* **REQUIRED ACTION**: Each line from the start of the listing below through the line containing "Program: VASP 6.6.1." should be reproduced exactly, with no others.

++++++++

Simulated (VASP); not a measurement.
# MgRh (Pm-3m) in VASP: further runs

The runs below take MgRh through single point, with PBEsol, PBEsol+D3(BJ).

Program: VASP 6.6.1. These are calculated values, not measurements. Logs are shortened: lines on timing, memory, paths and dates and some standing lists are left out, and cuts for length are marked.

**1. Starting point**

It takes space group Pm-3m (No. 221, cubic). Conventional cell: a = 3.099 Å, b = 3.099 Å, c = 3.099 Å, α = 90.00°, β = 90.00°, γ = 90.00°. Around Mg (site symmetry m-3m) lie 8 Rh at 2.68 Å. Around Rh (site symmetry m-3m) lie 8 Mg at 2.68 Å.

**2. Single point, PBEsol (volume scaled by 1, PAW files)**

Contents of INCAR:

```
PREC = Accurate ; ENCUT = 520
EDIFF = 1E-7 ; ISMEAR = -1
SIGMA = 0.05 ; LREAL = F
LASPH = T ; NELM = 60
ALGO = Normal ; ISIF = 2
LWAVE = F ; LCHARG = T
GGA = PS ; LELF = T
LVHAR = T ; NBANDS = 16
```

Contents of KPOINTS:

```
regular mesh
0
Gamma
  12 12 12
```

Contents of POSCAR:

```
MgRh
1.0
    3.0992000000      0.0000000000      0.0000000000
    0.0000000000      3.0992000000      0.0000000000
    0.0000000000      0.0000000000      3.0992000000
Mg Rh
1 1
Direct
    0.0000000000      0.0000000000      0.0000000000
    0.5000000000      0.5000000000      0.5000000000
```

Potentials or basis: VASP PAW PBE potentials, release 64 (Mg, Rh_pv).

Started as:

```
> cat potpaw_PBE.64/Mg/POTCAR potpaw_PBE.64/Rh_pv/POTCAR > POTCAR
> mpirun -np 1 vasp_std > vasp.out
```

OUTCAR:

++++++++

* **TASK ANSWER**:
Simulated (VASP); not a measurement.
# MgRh (Pm-3m) in VASP: further runs

The runs below take MgRh through single point, with PBEsol, PBEsol+D3(BJ).

Program: VASP 6.6.1. These are calculated values, not measurements. Logs are shortened: lines on timing, memory, paths and dates and some standing lists are left out, and cuts for length are marked.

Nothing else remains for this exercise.